→ Work instruction
Transcribe, word for word and without additions, each line below from the one containing "The cell was" through the one containing "Levels between -6", both ends included.

=-=-=-=-=
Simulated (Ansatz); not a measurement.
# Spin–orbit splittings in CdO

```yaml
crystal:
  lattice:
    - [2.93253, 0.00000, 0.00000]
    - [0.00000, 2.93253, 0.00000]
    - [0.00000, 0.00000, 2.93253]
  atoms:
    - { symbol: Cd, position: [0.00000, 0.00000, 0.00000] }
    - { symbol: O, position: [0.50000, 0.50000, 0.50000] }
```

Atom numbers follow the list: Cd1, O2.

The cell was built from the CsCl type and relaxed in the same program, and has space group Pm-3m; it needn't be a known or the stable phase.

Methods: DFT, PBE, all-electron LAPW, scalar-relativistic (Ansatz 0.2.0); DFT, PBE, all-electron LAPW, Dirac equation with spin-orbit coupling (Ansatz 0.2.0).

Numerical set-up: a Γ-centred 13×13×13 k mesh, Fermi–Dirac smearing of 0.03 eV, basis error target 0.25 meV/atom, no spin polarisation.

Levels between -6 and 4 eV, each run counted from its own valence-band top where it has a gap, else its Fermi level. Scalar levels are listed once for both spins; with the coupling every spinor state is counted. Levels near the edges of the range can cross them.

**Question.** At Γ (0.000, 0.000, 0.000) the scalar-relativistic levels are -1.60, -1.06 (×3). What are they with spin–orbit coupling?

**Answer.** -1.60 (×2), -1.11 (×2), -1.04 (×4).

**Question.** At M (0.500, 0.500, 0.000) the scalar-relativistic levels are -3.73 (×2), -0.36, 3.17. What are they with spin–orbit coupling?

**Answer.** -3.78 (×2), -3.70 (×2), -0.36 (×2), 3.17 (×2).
=-=-=-=-=

→ Answer section
The cell was built from the CsCl type and relaxed in the same program, and has space group Pm-3m; it needn't be a known or the stable phase.

Methods: DFT, PBE, all-electron LAPW, scalar-relativistic (Ansatz 0.2.0); DFT, PBE, all-electron LAPW, Dirac equation with spin-orbit coupling (Ansatz 0.2.0).

Numerical set-up: a Γ-centred 13×13×13 k mesh, Fermi–Dirac smearing of 0.03 eV, basis error target 0.25 meV/atom, no spin polarisation.

Levels between -6 and 4 eV, each run counted from its own valence-band top where it has a gap, else its Fermi level. Scalar levels are listed once for both spins; with the coupling every spinor state is counted. Levels near the edges of the range can cross them.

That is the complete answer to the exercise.